# Extracted information
--- START ---
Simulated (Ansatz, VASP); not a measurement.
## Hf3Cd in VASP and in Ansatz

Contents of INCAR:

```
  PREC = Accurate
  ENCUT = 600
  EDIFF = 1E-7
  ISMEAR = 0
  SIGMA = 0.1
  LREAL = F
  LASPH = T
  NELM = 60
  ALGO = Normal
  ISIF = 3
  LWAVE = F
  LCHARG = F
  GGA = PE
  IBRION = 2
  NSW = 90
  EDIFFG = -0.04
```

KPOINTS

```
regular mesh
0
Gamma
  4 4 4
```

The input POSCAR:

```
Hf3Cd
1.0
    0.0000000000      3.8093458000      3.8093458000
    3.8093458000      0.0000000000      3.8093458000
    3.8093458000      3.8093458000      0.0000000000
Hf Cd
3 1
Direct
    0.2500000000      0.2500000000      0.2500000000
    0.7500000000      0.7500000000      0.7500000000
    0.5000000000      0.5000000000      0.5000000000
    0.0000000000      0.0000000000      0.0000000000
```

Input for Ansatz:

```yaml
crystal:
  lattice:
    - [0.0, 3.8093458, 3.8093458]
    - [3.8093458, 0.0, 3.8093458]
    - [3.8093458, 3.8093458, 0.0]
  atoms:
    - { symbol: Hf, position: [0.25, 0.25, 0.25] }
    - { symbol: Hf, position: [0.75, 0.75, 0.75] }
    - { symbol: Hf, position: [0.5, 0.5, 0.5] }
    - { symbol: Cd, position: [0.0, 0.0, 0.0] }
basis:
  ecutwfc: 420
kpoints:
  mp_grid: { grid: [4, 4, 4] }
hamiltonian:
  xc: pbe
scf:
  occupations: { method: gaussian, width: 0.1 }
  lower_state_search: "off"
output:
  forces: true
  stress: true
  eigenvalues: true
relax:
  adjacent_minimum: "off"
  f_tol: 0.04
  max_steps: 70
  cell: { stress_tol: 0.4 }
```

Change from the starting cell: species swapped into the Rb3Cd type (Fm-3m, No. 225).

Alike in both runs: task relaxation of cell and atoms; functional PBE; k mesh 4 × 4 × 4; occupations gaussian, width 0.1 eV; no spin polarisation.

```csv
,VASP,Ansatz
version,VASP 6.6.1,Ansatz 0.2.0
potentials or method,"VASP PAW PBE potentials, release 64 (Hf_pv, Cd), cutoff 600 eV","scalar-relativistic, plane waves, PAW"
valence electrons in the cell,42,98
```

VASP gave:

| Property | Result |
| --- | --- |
--- END ---

# Work task
Write the opening line of the data above and every line after it, exactly, stopping once you have written the line with "Property | Result |".

# Written answer
Simulated (Ansatz, VASP); not a measurement.
## Hf3Cd in VASP and in Ansatz

Contents of INCAR:

```
  PREC = Accurate
  ENCUT = 600
  EDIFF = 1E-7
  ISMEAR = 0
  SIGMA = 0.1
  LREAL = F
  LASPH = T
  NELM = 60
  ALGO = Normal
  ISIF = 3
  LWAVE = F
  LCHARG = F
  GGA = PE
  IBRION = 2
  NSW = 90
  EDIFFG = -0.04
```

KPOINTS

```
regular mesh
0
Gamma
  4 4 4
```

The input POSCAR:

```
Hf3Cd
1.0
    0.0000000000      3.8093458000      3.8093458000
    3.8093458000      0.0000000000      3.8093458000
    3.8093458000      3.8093458000      0.0000000000
Hf Cd
3 1
Direct
    0.2500000000      0.2500000000      0.2500000000
    0.7500000000      0.7500000000      0.7500000000
    0.5000000000      0.5000000000      0.5000000000
    0.0000000000      0.0000000000      0.0000000000
```

Input for Ansatz:

```yaml
crystal:
  lattice:
    - [0.0, 3.8093458, 3.8093458]
    - [3.8093458, 0.0, 3.8093458]
    - [3.8093458, 3.8093458, 0.0]
  atoms:
    - { symbol: Hf, position: [0.25, 0.25, 0.25] }
    - { symbol: Hf, position: [0.75, 0.75, 0.75] }
    - { symbol: Hf, position: [0.5, 0.5, 0.5] }
    - { symbol: Cd, position: [0.0, 0.0, 0.0] }
basis:
  ecutwfc: 420
kpoints:
  mp_grid: { grid: [4, 4, 4] }
hamiltonian:
  xc: pbe
scf:
  occupations: { method: gaussian, width: 0.1 }
  lower_state_search: "off"
output:
  forces: true
  stress: true
  eigenvalues: true
relax:
  adjacent_minimum: "off"
  f_tol: 0.04
  max_steps: 70
  cell: { stress_tol: 0.4 }
```

Change from the starting cell: species swapped into the Rb3Cd type (Fm-3m, No. 225).

Alike in both runs: task relaxation of cell and atoms; functional PBE; k mesh 4 × 4 × 4; occupations gaussian, width 0.1 eV; no spin polarisation.

```csv
,VASP,Ansatz
version,VASP 6.6.1,Ansatz 0.2.0
potentials or method,"VASP PAW PBE potentials, release 64 (Hf_pv, Cd), cutoff 600 eV","scalar-relativistic, plane waves, PAW"
valence electrons in the cell,42,98
```

VASP gave:

| Property | Result |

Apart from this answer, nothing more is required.